--- START ---
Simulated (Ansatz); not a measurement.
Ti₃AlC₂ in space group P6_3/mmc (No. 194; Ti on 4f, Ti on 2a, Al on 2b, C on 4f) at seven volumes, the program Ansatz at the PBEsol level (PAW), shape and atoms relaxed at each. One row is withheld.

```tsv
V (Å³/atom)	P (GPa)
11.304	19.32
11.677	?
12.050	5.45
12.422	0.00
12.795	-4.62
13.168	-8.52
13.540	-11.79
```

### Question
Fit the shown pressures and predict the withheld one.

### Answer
--- END ---

TASK ITEM:
Word for word, give back all of the records.

TASK RESPONSE:
Simulated (Ansatz); not a measurement.
Ti₃AlC₂ in space group P6_3/mmc (No. 194; Ti on 4f, Ti on 2a, Al on 2b, C on 4f) at seven volumes, the program Ansatz at the PBEsol level (PAW), shape and atoms relaxed at each. One row is withheld.

```tsv
V (Å³/atom)	P (GPa)
11.304	19.32
11.677	?
12.050	5.45
12.422	0.00
12.795	-4.62
13.168	-8.52
13.540	-11.79
```

### Question
Fit the shown pressures and predict the withheld one.

### Answer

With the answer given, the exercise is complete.